----------

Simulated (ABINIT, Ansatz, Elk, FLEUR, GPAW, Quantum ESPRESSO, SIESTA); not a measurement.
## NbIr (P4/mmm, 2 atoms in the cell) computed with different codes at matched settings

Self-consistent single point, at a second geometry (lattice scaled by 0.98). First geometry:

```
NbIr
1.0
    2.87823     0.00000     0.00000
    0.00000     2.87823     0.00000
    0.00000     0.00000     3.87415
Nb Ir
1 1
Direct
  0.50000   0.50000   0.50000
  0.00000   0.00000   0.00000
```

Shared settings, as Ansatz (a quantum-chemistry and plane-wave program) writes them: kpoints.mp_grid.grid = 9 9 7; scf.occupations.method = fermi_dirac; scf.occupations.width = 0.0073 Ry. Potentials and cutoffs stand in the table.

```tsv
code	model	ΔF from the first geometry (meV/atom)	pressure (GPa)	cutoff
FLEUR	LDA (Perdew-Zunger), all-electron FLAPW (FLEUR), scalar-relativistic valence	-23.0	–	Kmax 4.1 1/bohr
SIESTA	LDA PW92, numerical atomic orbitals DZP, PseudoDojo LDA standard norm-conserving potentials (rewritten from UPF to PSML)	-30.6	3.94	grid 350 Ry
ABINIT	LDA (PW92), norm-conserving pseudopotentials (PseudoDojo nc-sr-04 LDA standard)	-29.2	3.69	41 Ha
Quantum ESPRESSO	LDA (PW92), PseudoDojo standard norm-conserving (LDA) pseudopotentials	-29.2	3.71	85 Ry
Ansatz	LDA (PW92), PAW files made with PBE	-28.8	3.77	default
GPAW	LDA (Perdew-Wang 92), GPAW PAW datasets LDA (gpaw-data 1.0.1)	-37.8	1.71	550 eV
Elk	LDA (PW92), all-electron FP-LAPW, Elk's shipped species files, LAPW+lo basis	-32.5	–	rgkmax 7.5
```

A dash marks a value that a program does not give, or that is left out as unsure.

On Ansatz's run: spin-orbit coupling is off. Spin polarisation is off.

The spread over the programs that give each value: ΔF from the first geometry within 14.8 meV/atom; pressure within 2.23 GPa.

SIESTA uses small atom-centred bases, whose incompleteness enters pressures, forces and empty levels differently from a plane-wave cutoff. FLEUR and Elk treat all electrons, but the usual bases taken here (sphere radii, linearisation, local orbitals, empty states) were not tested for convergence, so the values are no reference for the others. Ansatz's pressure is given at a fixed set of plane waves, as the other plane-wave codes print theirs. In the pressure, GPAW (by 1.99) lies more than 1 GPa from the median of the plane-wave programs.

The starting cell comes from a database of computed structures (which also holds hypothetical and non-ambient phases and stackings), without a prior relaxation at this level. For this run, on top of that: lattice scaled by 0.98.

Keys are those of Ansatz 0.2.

----------

■ **REQUIREMENT**:
Copy back the listing above exactly, but only from the line with "On Ansatz's run: spin-orbit" through the line with "The spread over", both ends included.

■ **TASK ANSWER**:
On Ansatz's run: spin-orbit coupling is off. Spin polarisation is off.

The spread over the programs that give each value: ΔF from the first geometry within 14.8 meV/atom; pressure within 2.23 GPa.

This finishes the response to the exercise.